- [EXTRACTED INFORMATION]
* * * * *
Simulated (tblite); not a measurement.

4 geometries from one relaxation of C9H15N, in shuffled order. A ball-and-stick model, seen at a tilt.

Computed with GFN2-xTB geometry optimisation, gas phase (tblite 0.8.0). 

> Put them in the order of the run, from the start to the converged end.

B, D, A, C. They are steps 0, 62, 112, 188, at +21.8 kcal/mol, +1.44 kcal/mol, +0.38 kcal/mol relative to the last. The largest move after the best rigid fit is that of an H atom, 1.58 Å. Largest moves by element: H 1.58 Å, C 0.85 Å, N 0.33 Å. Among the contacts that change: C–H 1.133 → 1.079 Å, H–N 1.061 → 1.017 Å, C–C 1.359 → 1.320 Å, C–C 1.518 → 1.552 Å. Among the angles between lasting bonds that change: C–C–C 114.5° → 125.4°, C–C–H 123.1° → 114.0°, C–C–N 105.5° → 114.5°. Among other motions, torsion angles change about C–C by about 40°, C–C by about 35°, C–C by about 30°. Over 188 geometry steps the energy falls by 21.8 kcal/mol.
* * * * *

- [WORK ITEM]
Going back over the entries above, copy word for word every line from the one that has "4 geometries from" on through the one that has "the converged end.".

- [RESPONSE BOX]
4 geometries from one relaxation of C9H15N, in shuffled order. A ball-and-stick model, seen at a tilt.

Computed with GFN2-xTB geometry optimisation, gas phase (tblite 0.8.0). 

> Put them in the order of the run, from the start to the converged end.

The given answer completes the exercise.